*** PROVIDED MATERIAL Section Begins ***

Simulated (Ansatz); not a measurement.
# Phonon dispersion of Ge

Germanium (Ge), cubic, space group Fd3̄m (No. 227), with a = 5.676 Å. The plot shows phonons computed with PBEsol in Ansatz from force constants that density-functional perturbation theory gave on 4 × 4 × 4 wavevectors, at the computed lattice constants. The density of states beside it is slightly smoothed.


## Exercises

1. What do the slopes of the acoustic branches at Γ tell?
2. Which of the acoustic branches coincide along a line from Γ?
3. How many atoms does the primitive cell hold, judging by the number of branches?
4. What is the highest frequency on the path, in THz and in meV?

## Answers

*** PROVIDED MATERIAL Section Ends ***

■ **ASSIGNED TASK**:
Repeat the data word for word, leaving out no line.

■ **SOLUTION**:
Simulated (Ansatz); not a measurement.
# Phonon dispersion of Ge

Germanium (Ge), cubic, space group Fd3̄m (No. 227), with a = 5.676 Å. The plot shows phonons computed with PBEsol in Ansatz from force constants that density-functional perturbation theory gave on 4 × 4 × 4 wavevectors, at the computed lattice constants. The density of states beside it is slightly smoothed.


## Exercises

1. What do the slopes of the acoustic branches at Γ tell?
2. Which of the acoustic branches coincide along a line from Γ?
3. How many atoms does the primitive cell hold, judging by the number of branches?
4. What is the highest frequency on the path, in THz and in meV?

## Answers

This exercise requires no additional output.